## TASK ITEM
Reproduce the first line of the material below and each line after it, exactly, through the line containing "# Ge8Mo4, a", and give nothing more.

## DATA FOR REVIEW
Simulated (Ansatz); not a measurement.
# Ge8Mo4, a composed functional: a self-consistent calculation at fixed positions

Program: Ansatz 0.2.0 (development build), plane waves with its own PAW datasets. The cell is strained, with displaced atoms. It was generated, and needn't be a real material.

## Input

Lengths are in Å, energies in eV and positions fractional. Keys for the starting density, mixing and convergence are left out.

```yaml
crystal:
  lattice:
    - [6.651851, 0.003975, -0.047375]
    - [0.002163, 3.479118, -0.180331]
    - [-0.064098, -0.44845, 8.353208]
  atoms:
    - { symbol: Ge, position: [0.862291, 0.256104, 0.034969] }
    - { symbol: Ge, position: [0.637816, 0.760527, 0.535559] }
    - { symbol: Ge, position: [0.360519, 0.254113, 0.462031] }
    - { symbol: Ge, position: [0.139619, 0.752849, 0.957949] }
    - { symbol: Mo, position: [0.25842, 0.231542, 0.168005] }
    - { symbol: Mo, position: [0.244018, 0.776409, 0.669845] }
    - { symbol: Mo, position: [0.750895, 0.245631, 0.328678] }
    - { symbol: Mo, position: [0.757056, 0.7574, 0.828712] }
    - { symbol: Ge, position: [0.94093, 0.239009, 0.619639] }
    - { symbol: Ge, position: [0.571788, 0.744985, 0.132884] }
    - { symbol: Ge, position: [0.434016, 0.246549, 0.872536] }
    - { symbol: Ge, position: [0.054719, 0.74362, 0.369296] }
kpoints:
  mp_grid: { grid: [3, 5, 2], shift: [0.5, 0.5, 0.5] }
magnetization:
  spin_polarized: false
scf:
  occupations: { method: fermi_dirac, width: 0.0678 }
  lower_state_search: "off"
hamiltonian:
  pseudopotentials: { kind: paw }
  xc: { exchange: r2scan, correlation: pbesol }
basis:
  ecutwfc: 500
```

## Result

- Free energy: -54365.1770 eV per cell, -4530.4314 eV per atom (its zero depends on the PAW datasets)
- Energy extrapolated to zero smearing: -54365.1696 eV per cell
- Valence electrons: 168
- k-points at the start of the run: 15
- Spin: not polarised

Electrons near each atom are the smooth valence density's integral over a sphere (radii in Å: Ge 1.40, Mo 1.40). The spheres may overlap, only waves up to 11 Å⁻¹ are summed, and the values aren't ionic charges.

## TASK RESPONSE
Simulated (Ansatz); not a measurement.
# Ge8Mo4, a composed functional: a self-consistent calculation at fixed positions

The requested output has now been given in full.